*Records supplied*.
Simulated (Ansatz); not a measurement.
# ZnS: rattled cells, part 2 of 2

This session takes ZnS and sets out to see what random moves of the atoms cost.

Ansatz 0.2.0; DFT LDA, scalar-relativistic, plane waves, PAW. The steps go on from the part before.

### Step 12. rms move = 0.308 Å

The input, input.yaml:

*Activity*.
Starting at the line that has "Ansatz 0.2.0; DFT" in the records above, restate word for word every line until the one that has "### Step 12. rms move = 0.308 Å", and include that one as well.

*Response box*.
Ansatz 0.2.0; DFT LDA, scalar-relativistic, plane waves, PAW. The steps go on from the part before.

### Step 12. rms move = 0.308 Å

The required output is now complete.